§ **ENTRIES SHOWN**:
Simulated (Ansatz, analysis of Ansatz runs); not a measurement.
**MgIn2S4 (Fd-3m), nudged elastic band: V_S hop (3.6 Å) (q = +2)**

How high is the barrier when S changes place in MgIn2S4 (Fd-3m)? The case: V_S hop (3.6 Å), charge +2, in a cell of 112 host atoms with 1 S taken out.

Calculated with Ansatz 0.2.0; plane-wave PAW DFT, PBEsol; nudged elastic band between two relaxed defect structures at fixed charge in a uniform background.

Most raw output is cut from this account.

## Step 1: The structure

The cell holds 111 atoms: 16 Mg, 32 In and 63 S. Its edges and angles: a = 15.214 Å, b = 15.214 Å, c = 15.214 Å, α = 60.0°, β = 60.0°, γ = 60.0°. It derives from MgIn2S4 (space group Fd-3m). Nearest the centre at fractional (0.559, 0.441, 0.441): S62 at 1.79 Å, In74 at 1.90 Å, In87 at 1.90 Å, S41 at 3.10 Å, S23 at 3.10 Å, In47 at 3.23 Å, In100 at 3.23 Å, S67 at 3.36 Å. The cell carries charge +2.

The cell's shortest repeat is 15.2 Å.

§ **WORK TASK**:
With every word kept as it is, set down the entries again.

§ **EXERCISE ANSWER**:
Simulated (Ansatz, analysis of Ansatz runs); not a measurement.
**MgIn2S4 (Fd-3m), nudged elastic band: V_S hop (3.6 Å) (q = +2)**

How high is the barrier when S changes place in MgIn2S4 (Fd-3m)? The case: V_S hop (3.6 Å), charge +2, in a cell of 112 host atoms with 1 S taken out.

Calculated with Ansatz 0.2.0; plane-wave PAW DFT, PBEsol; nudged elastic band between two relaxed defect structures at fixed charge in a uniform background.

Most raw output is cut from this account.

## Step 1: The structure

The cell holds 111 atoms: 16 Mg, 32 In and 63 S. Its edges and angles: a = 15.214 Å, b = 15.214 Å, c = 15.214 Å, α = 60.0°, β = 60.0°, γ = 60.0°. It derives from MgIn2S4 (space group Fd-3m). Nearest the centre at fractional (0.559, 0.441, 0.441): S62 at 1.79 Å, In74 at 1.90 Å, In87 at 1.90 Å, S41 at 3.10 Å, S23 at 3.10 Å, In47 at 3.23 Å, In100 at 3.23 Å, S67 at 3.36 Å. The cell carries charge +2.

The cell's shortest repeat is 15.2 Å.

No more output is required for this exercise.